*Available data*.
--
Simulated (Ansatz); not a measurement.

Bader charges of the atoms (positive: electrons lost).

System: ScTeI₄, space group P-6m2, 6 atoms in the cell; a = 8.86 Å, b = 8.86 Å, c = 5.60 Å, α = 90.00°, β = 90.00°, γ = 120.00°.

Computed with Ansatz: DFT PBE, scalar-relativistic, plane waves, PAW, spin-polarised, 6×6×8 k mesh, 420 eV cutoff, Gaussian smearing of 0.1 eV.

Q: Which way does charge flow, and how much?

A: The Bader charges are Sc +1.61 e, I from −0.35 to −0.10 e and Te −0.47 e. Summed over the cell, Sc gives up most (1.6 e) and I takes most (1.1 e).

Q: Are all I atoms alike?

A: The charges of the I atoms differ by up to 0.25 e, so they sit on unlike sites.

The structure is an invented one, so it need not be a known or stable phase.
--

*Work task*.
Repeat exactly the lines of the listing from its first line through the line that holds "A: The charges". Nothing else should appear.

*Answer area*.
Simulated (Ansatz); not a measurement.

Bader charges of the atoms (positive: electrons lost).

System: ScTeI₄, space group P-6m2, 6 atoms in the cell; a = 8.86 Å, b = 8.86 Å, c = 5.60 Å, α = 90.00°, β = 90.00°, γ = 120.00°.

Computed with Ansatz: DFT PBE, scalar-relativistic, plane waves, PAW, spin-polarised, 6×6×8 k mesh, 420 eV cutoff, Gaussian smearing of 0.1 eV.

Q: Which way does charge flow, and how much?

A: The Bader charges are Sc +1.61 e, I from −0.35 to −0.10 e and Te −0.47 e. Summed over the cell, Sc gives up most (1.6 e) and I takes most (1.1 e).

Q: Are all I atoms alike?

A: The charges of the I atoms differ by up to 0.25 e, so they sit on unlike sites.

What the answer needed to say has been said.